=-=-=-=-=

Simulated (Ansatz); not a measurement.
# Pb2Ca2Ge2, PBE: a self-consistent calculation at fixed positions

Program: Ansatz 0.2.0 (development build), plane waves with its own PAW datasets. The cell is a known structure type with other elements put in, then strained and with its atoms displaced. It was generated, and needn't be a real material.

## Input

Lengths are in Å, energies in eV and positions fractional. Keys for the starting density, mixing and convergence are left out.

=-=-=-=-=

Action item: Nothing but the exact lines from the start of the material through the line holding "# Pb2Ca2Ge2, PBE: a", both included, belongs in the answer.

Exercise solution:
Simulated (Ansatz); not a measurement.
# Pb2Ca2Ge2, PBE: a self-consistent calculation at fixed positions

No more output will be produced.